** Opening RECORDED INFORMATION block **

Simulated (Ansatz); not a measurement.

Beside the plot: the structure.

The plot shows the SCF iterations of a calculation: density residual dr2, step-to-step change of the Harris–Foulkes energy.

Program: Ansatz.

** Closing RECORDED INFORMATION block **

→ **REQUIREMENT**
Using the entries shown above, reproduce verbatim the lines from the line bearing "Beside the plot: the structure." to the line bearing "The plot shows", inclusive.

→ **EXERCISE ANSWER**
Beside the plot: the structure.

The plot shows the SCF iterations of a calculation: density residual dr2, step-to-step change of the Harris–Foulkes energy.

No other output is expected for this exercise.